> **Dataset entries**:
* * * * * * * * *

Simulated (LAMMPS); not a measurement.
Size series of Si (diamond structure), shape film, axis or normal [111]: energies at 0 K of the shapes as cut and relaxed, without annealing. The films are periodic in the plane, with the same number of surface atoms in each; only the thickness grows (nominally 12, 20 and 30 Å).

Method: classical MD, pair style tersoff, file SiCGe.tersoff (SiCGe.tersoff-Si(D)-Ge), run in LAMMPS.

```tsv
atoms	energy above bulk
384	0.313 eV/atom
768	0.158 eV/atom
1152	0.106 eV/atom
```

* * * * * * * * *

> **Work instruction**:
Using the material above, quote the first line and each line after it, stopping at and including the line that holds "Size series of".

> **Written solution**:
Simulated (LAMMPS); not a measurement.
Size series of Si (diamond structure), shape film, axis or normal [111]: energies at 0 K of the shapes as cut and relaxed, without annealing. The films are periodic in the plane, with the same number of surface atoms in each; only the thickness grows (nominally 12, 20 and 30 Å).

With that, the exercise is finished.